Record excerpts:
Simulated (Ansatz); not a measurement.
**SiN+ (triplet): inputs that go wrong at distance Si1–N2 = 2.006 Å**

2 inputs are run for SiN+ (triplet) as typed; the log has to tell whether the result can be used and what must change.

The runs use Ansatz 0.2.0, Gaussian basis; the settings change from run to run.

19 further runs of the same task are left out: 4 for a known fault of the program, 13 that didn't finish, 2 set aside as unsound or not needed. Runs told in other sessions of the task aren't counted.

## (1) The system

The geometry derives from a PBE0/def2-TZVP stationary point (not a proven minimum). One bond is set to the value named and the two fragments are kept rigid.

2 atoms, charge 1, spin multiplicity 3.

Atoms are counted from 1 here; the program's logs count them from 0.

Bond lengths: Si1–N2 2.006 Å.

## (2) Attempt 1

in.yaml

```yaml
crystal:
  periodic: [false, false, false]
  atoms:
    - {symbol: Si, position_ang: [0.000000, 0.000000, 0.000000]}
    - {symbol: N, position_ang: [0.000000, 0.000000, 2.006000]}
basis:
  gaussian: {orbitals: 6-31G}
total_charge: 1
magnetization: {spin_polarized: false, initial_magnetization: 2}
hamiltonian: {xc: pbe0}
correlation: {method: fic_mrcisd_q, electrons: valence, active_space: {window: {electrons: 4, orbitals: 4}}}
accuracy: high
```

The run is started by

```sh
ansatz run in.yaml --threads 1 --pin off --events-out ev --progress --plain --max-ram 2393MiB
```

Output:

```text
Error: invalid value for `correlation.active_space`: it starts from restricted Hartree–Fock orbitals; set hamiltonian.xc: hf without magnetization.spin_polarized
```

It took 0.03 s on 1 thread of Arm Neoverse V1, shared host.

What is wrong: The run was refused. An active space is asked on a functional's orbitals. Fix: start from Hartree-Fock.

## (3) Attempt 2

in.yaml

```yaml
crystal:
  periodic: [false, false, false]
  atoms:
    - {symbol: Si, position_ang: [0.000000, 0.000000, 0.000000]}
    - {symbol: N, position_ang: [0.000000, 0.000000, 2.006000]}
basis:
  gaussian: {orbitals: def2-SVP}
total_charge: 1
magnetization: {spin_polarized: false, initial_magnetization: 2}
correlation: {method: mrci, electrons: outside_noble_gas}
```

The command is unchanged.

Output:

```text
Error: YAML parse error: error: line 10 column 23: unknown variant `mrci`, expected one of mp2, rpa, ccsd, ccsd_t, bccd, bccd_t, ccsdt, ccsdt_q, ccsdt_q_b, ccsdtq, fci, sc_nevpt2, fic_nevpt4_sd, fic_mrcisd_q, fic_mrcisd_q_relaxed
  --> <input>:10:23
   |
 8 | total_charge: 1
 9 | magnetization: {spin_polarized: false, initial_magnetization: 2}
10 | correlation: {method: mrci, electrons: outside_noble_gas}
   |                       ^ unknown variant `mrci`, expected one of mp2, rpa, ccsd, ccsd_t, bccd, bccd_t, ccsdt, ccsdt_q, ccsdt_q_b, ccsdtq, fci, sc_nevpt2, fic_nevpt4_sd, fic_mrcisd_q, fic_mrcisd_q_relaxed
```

Action item: When copying the data above, please keep exactly the lines from its first line through the line with "Atoms are counted", both ends included, and drop the rest.

Answer box:
Simulated (Ansatz); not a measurement.
**SiN+ (triplet): inputs that go wrong at distance Si1–N2 = 2.006 Å**

2 inputs are run for SiN+ (triplet) as typed; the log has to tell whether the result can be used and what must change.

The runs use Ansatz 0.2.0, Gaussian basis; the settings change from run to run.

19 further runs of the same task are left out: 4 for a known fault of the program, 13 that didn't finish, 2 set aside as unsound or not needed. Runs told in other sessions of the task aren't counted.

## (1) The system

The geometry derives from a PBE0/def2-TZVP stationary point (not a proven minimum). One bond is set to the value named and the two fragments are kept rigid.

2 atoms, charge 1, spin multiplicity 3.

Atoms are counted from 1 here; the program's logs count them from 0.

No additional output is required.